------------------------
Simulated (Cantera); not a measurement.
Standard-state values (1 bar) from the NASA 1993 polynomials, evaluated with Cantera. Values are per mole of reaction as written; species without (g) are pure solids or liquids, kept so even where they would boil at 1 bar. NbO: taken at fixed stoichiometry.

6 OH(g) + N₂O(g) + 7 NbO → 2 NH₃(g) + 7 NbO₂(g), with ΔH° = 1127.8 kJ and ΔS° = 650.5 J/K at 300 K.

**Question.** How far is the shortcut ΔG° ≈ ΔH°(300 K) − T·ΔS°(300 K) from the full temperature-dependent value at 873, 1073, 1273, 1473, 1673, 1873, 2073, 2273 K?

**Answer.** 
------------------------

▸ **Assigned task**
Return what is listed above, exactly and completely.

▸ **Answer box**
Simulated (Cantera); not a measurement.
Standard-state values (1 bar) from the NASA 1993 polynomials, evaluated with Cantera. Values are per mole of reaction as written; species without (g) are pure solids or liquids, kept so even where they would boil at 1 bar. NbO: taken at fixed stoichiometry.

6 OH(g) + N₂O(g) + 7 NbO → 2 NH₃(g) + 7 NbO₂(g), with ΔH° = 1127.8 kJ and ΔS° = 650.5 J/K at 300 K.

**Question.** How far is the shortcut ΔG° ≈ ΔH°(300 K) − T·ΔS°(300 K) from the full temperature-dependent value at 873, 1073, 1273, 1473, 1673, 1873, 2073, 2273 K?

**Answer.** 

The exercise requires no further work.